Assigned task:
Your task is to retype every entry exactly, omitting nothing.

== Segment start ==

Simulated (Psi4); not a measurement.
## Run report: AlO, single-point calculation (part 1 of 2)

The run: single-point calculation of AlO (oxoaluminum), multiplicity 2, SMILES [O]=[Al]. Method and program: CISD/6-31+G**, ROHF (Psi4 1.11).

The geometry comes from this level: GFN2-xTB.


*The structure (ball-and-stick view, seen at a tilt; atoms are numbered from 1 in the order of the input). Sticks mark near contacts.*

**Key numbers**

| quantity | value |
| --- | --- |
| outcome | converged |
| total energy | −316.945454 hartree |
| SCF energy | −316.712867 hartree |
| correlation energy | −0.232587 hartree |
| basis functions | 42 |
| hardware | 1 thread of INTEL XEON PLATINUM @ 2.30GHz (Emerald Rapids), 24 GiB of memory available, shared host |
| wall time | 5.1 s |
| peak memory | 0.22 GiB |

== Segment end ==

Answer box:
Simulated (Psi4); not a measurement.
## Run report: AlO, single-point calculation (part 1 of 2)

The run: single-point calculation of AlO (oxoaluminum), multiplicity 2, SMILES [O]=[Al]. Method and program: CISD/6-31+G**, ROHF (Psi4 1.11).

The geometry comes from this level: GFN2-xTB.


*The structure (ball-and-stick view, seen at a tilt; atoms are numbered from 1 in the order of the input). Sticks mark near contacts.*

**Key numbers**

| quantity | value |
| --- | --- |
| outcome | converged |
| total energy | −316.945454 hartree |
| SCF energy | −316.712867 hartree |
| correlation energy | −0.232587 hartree |
| basis functions | 42 |
| hardware | 1 thread of INTEL XEON PLATINUM @ 2.30GHz (Emerald Rapids), 24 GiB of memory available, shared host |
| wall time | 5.1 s |
| peak memory | 0.22 GiB |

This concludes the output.